_Data section_:
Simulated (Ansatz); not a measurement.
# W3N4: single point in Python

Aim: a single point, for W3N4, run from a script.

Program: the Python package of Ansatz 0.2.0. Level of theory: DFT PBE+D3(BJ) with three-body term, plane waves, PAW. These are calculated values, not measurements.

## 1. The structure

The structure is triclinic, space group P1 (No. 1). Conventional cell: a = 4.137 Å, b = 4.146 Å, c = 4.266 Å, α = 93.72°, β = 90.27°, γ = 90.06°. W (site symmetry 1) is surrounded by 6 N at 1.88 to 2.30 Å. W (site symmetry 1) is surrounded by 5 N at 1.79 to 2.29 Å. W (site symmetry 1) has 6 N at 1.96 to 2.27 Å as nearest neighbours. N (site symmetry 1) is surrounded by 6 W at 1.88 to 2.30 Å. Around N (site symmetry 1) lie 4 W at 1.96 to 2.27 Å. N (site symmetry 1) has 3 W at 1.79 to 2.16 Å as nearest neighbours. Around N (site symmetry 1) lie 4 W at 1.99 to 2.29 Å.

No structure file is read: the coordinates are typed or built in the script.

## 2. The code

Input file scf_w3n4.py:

_Assignment_:
Precisely reproduce the lines of the entries, beginning at the first and ending at the one containing "## 2. The code". Add nothing.

_Your solution_:
Simulated (Ansatz); not a measurement.
# W3N4: single point in Python

Aim: a single point, for W3N4, run from a script.

Program: the Python package of Ansatz 0.2.0. Level of theory: DFT PBE+D3(BJ) with three-body term, plane waves, PAW. These are calculated values, not measurements.

## 1. The structure

The structure is triclinic, space group P1 (No. 1). Conventional cell: a = 4.137 Å, b = 4.146 Å, c = 4.266 Å, α = 93.72°, β = 90.27°, γ = 90.06°. W (site symmetry 1) is surrounded by 6 N at 1.88 to 2.30 Å. W (site symmetry 1) is surrounded by 5 N at 1.79 to 2.29 Å. W (site symmetry 1) has 6 N at 1.96 to 2.27 Å as nearest neighbours. N (site symmetry 1) is surrounded by 6 W at 1.88 to 2.30 Å. Around N (site symmetry 1) lie 4 W at 1.96 to 2.27 Å. N (site symmetry 1) has 3 W at 1.79 to 2.16 Å as nearest neighbours. Around N (site symmetry 1) lie 4 W at 1.99 to 2.29 Å.

No structure file is read: the coordinates are typed or built in the script.

## 2. The code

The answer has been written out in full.